- [REQUIRED ACTION]: The listing below holds a line with "Calculated: angle-resolved photoelectron" and a line with "Attenuation lengths: 1.57". Reproduce those two lines exactly, plus everything between them.

Segment Start: STORED DATA

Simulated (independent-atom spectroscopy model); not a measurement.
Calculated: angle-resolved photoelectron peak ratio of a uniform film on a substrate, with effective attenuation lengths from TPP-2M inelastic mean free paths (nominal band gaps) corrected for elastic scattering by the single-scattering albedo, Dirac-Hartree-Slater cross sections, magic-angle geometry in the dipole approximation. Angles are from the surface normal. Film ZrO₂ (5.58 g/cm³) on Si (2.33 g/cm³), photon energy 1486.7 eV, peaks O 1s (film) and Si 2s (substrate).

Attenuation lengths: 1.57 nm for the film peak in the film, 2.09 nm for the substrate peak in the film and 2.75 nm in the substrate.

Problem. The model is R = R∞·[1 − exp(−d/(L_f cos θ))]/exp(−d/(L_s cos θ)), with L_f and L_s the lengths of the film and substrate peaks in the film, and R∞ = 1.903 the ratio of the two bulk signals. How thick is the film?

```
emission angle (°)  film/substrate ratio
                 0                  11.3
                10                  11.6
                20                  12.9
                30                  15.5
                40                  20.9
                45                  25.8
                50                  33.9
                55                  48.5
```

Segment End: STORED DATA

- [TASK SOLUTION]:
Calculated: angle-resolved photoelectron peak ratio of a uniform film on a substrate, with effective attenuation lengths from TPP-2M inelastic mean free paths (nominal band gaps) corrected for elastic scattering by the single-scattering albedo, Dirac-Hartree-Slater cross sections, magic-angle geometry in the dipole approximation. Angles are from the surface normal. Film ZrO₂ (5.58 g/cm³) on Si (2.33 g/cm³), photon energy 1486.7 eV, peaks O 1s (film) and Si 2s (substrate).

Attenuation lengths: 1.57 nm for the film peak in the film, 2.09 nm for the substrate peak in the film and 2.75 nm in the substrate.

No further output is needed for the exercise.